**Data extract:**
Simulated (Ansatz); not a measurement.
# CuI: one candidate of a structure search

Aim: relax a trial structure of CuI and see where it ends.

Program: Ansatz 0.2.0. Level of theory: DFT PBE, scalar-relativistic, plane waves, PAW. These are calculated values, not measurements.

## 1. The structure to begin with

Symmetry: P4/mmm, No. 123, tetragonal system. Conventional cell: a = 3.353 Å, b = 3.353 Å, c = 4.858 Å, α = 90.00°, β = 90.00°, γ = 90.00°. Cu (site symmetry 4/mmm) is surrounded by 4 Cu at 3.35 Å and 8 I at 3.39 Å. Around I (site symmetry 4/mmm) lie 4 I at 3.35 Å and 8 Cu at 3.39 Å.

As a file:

**Work order:** Give back all the records above exactly as they were written.

**Answer box:**
Simulated (Ansatz); not a measurement.
# CuI: one candidate of a structure search

Aim: relax a trial structure of CuI and see where it ends.

Program: Ansatz 0.2.0. Level of theory: DFT PBE, scalar-relativistic, plane waves, PAW. These are calculated values, not measurements.

## 1. The structure to begin with

Symmetry: P4/mmm, No. 123, tetragonal system. Conventional cell: a = 3.353 Å, b = 3.353 Å, c = 4.858 Å, α = 90.00°, β = 90.00°, γ = 90.00°. Cu (site symmetry 4/mmm) is surrounded by 4 Cu at 3.35 Å and 8 I at 3.39 Å. Around I (site symmetry 4/mmm) lie 4 I at 3.35 Å and 8 Cu at 3.39 Å.

As a file:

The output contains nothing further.